*ACTIVITY*. Exact reproduction required: the lines below from the line with "### Question" to the line with "This is not unique; one that fits is", both ends included, and no others.

══════════
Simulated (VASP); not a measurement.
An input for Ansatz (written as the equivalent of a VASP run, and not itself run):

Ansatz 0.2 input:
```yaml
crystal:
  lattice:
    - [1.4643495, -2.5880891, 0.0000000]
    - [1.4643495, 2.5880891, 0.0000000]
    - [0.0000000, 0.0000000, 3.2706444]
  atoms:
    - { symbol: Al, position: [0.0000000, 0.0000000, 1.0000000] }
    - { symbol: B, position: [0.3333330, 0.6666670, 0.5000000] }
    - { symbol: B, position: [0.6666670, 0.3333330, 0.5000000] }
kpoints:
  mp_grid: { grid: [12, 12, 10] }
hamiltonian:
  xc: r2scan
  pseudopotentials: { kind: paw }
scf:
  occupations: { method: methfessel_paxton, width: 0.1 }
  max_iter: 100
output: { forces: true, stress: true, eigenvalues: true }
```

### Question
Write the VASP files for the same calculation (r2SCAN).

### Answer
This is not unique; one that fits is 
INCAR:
══════════

*EXERCISE RESPONSE*.
### Question
Write the VASP files for the same calculation (r2SCAN).

### Answer
This is not unique; one that fits is 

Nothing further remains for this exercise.